Work order:
Write out the whole listing, matching it exactly.

The data:
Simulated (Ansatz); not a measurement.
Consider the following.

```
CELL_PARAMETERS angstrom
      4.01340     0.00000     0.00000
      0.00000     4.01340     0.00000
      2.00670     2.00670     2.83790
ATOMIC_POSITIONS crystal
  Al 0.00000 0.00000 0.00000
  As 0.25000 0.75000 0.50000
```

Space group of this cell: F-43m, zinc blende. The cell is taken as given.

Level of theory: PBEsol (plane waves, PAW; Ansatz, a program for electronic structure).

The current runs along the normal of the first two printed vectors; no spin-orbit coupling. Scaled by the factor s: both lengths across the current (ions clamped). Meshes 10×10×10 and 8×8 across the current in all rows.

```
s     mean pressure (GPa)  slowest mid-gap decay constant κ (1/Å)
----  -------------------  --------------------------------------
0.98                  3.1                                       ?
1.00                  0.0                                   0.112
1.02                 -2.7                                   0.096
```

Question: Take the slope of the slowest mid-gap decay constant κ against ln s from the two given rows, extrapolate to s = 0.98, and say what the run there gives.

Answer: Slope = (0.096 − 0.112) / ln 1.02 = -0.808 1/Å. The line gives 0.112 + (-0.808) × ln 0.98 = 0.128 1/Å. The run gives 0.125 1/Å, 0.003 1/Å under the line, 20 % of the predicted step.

Exercise answer:
Simulated (Ansatz); not a measurement.
Consider the following.

```
CELL_PARAMETERS angstrom
      4.01340     0.00000     0.00000
      0.00000     4.01340     0.00000
      2.00670     2.00670     2.83790
ATOMIC_POSITIONS crystal
  Al 0.00000 0.00000 0.00000
  As 0.25000 0.75000 0.50000
```

Space group of this cell: F-43m, zinc blende. The cell is taken as given.

Level of theory: PBEsol (plane waves, PAW; Ansatz, a program for electronic structure).

The current runs along the normal of the first two printed vectors; no spin-orbit coupling. Scaled by the factor s: both lengths across the current (ions clamped). Meshes 10×10×10 and 8×8 across the current in all rows.

```
s     mean pressure (GPa)  slowest mid-gap decay constant κ (1/Å)
----  -------------------  --------------------------------------
0.98                  3.1                                       ?
1.00                  0.0                                   0.112
1.02                 -2.7                                   0.096
```

Question: Take the slope of the slowest mid-gap decay constant κ against ln s from the two given rows, extrapolate to s = 0.98, and say what the run there gives.

Answer: Slope = (0.096 − 0.112) / ln 1.02 = -0.808 1/Å. The line gives 0.112 + (-0.808) × ln 0.98 = 0.128 1/Å. The run gives 0.125 1/Å, 0.003 1/Å under the line, 20 % of the predicted step.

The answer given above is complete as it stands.